Work item: Could you write the entries out again, exactly as they are?

--*--
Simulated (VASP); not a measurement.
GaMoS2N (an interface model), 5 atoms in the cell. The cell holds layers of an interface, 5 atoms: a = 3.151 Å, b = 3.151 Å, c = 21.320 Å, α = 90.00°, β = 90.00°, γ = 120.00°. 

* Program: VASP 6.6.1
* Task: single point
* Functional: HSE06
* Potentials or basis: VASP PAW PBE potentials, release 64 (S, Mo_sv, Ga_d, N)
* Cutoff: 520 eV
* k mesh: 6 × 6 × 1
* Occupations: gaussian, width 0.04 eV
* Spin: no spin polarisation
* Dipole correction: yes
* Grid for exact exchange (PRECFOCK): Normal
--*--

Result:
Simulated (VASP); not a measurement.
GaMoS2N (an interface model), 5 atoms in the cell. The cell holds layers of an interface, 5 atoms: a = 3.151 Å, b = 3.151 Å, c = 21.320 Å, α = 90.00°, β = 90.00°, γ = 120.00°. 

* Program: VASP 6.6.1
* Task: single point
* Functional: HSE06
* Potentials or basis: VASP PAW PBE potentials, release 64 (S, Mo_sv, Ga_d, N)
* Cutoff: 520 eV
* k mesh: 6 × 6 × 1
* Occupations: gaussian, width 0.04 eV
* Spin: no spin polarisation
* Dipole correction: yes
* Grid for exact exchange (PRECFOCK): Normal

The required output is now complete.